+ + + + + + +

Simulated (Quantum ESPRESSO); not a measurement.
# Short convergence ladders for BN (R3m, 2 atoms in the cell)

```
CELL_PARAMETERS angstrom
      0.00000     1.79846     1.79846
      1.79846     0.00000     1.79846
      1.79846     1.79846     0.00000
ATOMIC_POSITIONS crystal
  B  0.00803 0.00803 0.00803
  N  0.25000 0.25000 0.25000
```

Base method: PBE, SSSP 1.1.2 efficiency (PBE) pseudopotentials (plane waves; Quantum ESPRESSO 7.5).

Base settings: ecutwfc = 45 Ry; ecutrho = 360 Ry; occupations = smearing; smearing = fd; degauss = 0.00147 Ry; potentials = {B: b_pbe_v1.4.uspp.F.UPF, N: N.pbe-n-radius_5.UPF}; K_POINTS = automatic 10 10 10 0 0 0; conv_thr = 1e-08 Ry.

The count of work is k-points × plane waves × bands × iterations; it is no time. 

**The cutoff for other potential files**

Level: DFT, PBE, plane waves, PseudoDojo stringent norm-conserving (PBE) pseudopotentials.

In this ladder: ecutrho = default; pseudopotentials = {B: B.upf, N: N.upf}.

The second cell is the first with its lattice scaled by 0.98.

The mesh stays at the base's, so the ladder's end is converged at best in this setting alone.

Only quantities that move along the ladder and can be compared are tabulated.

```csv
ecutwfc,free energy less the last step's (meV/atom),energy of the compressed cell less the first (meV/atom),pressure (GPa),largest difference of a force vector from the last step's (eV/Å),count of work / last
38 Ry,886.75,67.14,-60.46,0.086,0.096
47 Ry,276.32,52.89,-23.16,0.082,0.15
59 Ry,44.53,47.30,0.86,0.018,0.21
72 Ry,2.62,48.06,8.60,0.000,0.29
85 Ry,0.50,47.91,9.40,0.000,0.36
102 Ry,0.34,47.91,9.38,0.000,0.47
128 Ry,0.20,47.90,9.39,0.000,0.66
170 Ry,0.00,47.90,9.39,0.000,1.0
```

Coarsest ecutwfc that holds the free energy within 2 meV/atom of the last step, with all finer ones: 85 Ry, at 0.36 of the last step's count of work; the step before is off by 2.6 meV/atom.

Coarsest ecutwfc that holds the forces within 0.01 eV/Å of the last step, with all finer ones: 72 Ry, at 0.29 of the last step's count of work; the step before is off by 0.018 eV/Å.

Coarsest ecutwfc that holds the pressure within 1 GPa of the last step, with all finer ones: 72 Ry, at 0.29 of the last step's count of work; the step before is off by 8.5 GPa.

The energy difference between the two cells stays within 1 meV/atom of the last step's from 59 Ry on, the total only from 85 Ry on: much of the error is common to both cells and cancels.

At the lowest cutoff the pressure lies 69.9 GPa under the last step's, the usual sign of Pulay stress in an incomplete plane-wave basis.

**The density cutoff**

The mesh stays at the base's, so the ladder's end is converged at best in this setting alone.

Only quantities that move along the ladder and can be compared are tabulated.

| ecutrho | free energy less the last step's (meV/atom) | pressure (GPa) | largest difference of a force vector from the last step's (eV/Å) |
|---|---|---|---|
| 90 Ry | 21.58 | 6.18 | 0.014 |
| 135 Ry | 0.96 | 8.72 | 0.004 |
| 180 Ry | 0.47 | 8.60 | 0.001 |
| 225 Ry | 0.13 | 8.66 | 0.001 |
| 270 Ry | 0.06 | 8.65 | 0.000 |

+ + + + + + +

*Work task:*
Restate word for word only the lines running from the beginning of the data to the line holding "The second cell", both included.

*Problem solution:*
Simulated (Quantum ESPRESSO); not a measurement.
# Short convergence ladders for BN (R3m, 2 atoms in the cell)

```
CELL_PARAMETERS angstrom
      0.00000     1.79846     1.79846
      1.79846     0.00000     1.79846
      1.79846     1.79846     0.00000
ATOMIC_POSITIONS crystal
  B  0.00803 0.00803 0.00803
  N  0.25000 0.25000 0.25000
```

Base method: PBE, SSSP 1.1.2 efficiency (PBE) pseudopotentials (plane waves; Quantum ESPRESSO 7.5).

Base settings: ecutwfc = 45 Ry; ecutrho = 360 Ry; occupations = smearing; smearing = fd; degauss = 0.00147 Ry; potentials = {B: b_pbe_v1.4.uspp.F.UPF, N: N.pbe-n-radius_5.UPF}; K_POINTS = automatic 10 10 10 0 0 0; conv_thr = 1e-08 Ry.

The count of work is k-points × plane waves × bands × iterations; it is no time. 

**The cutoff for other potential files**

Level: DFT, PBE, plane waves, PseudoDojo stringent norm-conserving (PBE) pseudopotentials.

In this ladder: ecutrho = default; pseudopotentials = {B: B.upf, N: N.upf}.

The second cell is the first with its lattice scaled by 0.98.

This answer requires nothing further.